Starting at the line that has "Programs: PySCF 2.14.0, with" and stopping after the line that has "## 2. Excited", reproduce the listing below exactly; omit everything else.

•••••

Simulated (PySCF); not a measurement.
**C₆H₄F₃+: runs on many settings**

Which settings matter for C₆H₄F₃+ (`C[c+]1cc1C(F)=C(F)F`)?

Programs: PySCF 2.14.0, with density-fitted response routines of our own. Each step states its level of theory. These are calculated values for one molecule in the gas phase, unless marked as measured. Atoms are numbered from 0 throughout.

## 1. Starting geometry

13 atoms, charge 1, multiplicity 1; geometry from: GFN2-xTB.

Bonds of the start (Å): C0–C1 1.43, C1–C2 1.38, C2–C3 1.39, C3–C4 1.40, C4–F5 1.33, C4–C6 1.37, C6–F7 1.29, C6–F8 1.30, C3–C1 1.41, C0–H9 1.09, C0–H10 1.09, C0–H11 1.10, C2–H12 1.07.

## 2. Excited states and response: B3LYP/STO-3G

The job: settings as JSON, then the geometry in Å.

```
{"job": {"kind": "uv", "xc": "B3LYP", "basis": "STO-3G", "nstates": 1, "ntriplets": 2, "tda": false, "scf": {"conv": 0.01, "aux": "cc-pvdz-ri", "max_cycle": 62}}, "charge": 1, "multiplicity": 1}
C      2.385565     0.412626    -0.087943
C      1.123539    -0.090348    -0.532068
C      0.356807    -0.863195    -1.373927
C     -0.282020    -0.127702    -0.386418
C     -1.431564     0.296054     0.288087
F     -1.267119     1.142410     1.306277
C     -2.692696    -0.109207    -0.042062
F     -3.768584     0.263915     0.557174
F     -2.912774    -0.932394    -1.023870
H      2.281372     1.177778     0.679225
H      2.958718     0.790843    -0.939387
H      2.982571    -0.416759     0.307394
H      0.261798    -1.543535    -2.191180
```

•••••

→ **Exercise response**
Programs: PySCF 2.14.0, with density-fitted response routines of our own. Each step states its level of theory. These are calculated values for one molecule in the gas phase, unless marked as measured. Atoms are numbered from 0 throughout.

## 1. Starting geometry

13 atoms, charge 1, multiplicity 1; geometry from: GFN2-xTB.

Bonds of the start (Å): C0–C1 1.43, C1–C2 1.38, C2–C3 1.39, C3–C4 1.40, C4–F5 1.33, C4–C6 1.37, C6–F7 1.29, C6–F8 1.30, C3–C1 1.41, C0–H9 1.09, C0–H10 1.09, C0–H11 1.10, C2–H12 1.07.

## 2. Excited states and response: B3LYP/STO-3G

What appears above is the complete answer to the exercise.